*Activity:*
Your answer should consist only of the lines below from the one with "Alike in both" through the one with "waves, PAW |", copied exactly.

━━ Data extract

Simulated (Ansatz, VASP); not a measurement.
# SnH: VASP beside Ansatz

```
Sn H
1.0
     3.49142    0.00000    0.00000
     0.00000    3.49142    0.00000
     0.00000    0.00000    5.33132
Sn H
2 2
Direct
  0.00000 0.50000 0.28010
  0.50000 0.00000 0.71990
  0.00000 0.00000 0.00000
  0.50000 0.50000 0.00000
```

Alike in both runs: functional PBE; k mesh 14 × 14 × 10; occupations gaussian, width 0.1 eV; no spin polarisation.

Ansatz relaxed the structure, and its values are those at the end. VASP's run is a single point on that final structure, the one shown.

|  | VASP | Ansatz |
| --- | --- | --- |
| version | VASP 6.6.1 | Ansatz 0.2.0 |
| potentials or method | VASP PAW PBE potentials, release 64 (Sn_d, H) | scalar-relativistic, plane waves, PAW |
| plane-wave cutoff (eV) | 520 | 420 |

━━━━

*Answer section:*
Alike in both runs: functional PBE; k mesh 14 × 14 × 10; occupations gaussian, width 0.1 eV; no spin polarisation.

Ansatz relaxed the structure, and its values are those at the end. VASP's run is a single point on that final structure, the one shown.

|  | VASP | Ansatz |
| --- | --- | --- |
| version | VASP 6.6.1 | Ansatz 0.2.0 |
| potentials or method | VASP PAW PBE potentials, release 64 (Sn_d, H) | scalar-relativistic, plane waves, PAW |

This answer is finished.